GIVEN INFORMATION:
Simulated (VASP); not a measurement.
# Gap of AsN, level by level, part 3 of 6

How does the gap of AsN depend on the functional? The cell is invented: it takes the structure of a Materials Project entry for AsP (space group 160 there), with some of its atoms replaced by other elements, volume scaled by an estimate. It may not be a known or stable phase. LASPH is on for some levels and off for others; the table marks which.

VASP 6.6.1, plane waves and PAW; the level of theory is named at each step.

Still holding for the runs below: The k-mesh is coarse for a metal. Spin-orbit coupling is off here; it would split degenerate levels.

WORK REQUEST: Please give the listing above one more time, exactly as it reads.

RESPONSE BOX:
Simulated (VASP); not a measurement.
# Gap of AsN, level by level, part 3 of 6

How does the gap of AsN depend on the functional? The cell is invented: it takes the structure of a Materials Project entry for AsP (space group 160 there), with some of its atoms replaced by other elements, volume scaled by an estimate. It may not be a known or stable phase. LASPH is on for some levels and off for others; the table marks which.

VASP 6.6.1, plane waves and PAW; the level of theory is named at each step.

Still holding for the runs below: The k-mesh is coarse for a metal. Spin-orbit coupling is off here; it would split degenerate levels.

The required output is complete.